[Brief]: Among the records that follow, set down only the lines from the one containing "With the low-resolution" to the one containing "2.23 | 0.41 |", both included, exactly.

[Dataset entries]:
|---|

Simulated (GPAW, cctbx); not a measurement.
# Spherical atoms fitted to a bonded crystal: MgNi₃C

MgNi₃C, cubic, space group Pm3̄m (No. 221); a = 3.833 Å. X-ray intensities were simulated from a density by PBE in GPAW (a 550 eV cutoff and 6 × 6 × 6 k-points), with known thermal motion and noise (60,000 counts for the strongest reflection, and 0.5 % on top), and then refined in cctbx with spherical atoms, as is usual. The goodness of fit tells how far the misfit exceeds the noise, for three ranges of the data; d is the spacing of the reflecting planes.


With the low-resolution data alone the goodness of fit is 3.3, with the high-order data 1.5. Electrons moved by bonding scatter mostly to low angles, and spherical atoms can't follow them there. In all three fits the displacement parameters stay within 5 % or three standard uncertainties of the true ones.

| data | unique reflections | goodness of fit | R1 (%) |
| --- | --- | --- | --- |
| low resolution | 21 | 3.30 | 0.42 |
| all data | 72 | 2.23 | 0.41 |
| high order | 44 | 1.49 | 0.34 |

|---|

[Exercise response]:
With the low-resolution data alone the goodness of fit is 3.3, with the high-order data 1.5. Electrons moved by bonding scatter mostly to low angles, and spherical atoms can't follow them there. In all three fits the displacement parameters stay within 5 % or three standard uncertainties of the true ones.

| data | unique reflections | goodness of fit | R1 (%) |
| --- | --- | --- | --- |
| low resolution | 21 | 3.30 | 0.42 |
| all data | 72 | 2.23 | 0.41 |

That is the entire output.